Brief — Your output should repeat each record below with no differences.

Data section —
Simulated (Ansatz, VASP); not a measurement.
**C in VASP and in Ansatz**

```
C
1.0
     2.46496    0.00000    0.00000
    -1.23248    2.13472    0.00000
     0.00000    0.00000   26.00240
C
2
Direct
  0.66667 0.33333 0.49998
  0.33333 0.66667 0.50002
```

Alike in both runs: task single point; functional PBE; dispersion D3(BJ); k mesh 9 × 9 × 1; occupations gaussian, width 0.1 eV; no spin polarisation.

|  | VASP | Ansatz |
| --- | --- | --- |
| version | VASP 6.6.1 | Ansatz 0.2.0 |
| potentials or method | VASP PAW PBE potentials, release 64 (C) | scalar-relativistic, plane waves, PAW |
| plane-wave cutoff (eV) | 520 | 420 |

Problem solution —
Simulated (Ansatz, VASP); not a measurement.
**C in VASP and in Ansatz**

```
C
1.0
     2.46496    0.00000    0.00000
    -1.23248    2.13472    0.00000
     0.00000    0.00000   26.00240
C
2
Direct
  0.66667 0.33333 0.49998
  0.33333 0.66667 0.50002
```

Alike in both runs: task single point; functional PBE; dispersion D3(BJ); k mesh 9 × 9 × 1; occupations gaussian, width 0.1 eV; no spin polarisation.

|  | VASP | Ansatz |
| --- | --- | --- |
| version | VASP 6.6.1 | Ansatz 0.2.0 |
| potentials or method | VASP PAW PBE potentials, release 64 (C) | scalar-relativistic, plane waves, PAW |
| plane-wave cutoff (eV) | 520 | 420 |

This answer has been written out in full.